** Work order **
Each entry needs to appear again, retyped exactly as it is below.

:::

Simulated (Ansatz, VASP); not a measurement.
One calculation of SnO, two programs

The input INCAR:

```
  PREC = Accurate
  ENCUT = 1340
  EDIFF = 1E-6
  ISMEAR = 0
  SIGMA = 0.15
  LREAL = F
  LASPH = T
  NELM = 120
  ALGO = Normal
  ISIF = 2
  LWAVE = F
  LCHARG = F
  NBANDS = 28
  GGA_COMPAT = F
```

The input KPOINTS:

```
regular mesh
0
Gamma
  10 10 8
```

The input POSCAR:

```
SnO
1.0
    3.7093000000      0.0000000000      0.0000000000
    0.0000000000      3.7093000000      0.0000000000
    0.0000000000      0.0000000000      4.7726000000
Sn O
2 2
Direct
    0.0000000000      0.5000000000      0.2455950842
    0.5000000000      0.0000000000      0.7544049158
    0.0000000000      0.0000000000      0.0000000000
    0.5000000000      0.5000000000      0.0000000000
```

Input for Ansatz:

:::

** Worked solution **
Simulated (Ansatz, VASP); not a measurement.
One calculation of SnO, two programs

The input INCAR:

```
  PREC = Accurate
  ENCUT = 1340
  EDIFF = 1E-6
  ISMEAR = 0
  SIGMA = 0.15
  LREAL = F
  LASPH = T
  NELM = 120
  ALGO = Normal
  ISIF = 2
  LWAVE = F
  LCHARG = F
  NBANDS = 28
  GGA_COMPAT = F
```

The input KPOINTS:

```
regular mesh
0
Gamma
  10 10 8
```

The input POSCAR:

```
SnO
1.0
    3.7093000000      0.0000000000      0.0000000000
    0.0000000000      3.7093000000      0.0000000000
    0.0000000000      0.0000000000      4.7726000000
Sn O
2 2
Direct
    0.0000000000      0.5000000000      0.2455950842
    0.5000000000      0.0000000000      0.7544049158
    0.0000000000      0.0000000000      0.0000000000
    0.5000000000      0.5000000000      0.0000000000
```

Input for Ansatz:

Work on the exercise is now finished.